§ **Work order**
Taking the first line of the listing as the start and the line containing "Calculated with Ansatz" as the end, reproduce everything in between exactly, both ends included.

§ **Source data**
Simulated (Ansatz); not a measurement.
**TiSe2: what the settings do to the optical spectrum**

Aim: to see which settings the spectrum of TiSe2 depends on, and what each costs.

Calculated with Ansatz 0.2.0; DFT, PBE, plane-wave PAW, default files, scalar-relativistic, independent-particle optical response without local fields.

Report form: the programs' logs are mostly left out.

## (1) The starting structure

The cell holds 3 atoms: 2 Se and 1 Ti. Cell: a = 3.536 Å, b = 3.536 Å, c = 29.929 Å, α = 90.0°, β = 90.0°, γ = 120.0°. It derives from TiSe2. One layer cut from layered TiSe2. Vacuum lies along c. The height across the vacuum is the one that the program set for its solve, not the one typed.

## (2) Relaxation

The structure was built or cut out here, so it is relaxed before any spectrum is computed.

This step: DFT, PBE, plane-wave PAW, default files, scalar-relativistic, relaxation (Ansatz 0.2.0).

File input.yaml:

§ **Response**
Simulated (Ansatz); not a measurement.
**TiSe2: what the settings do to the optical spectrum**

Aim: to see which settings the spectrum of TiSe2 depends on, and what each costs.

Calculated with Ansatz 0.2.0; DFT, PBE, plane-wave PAW, default files, scalar-relativistic, independent-particle optical response without local fields.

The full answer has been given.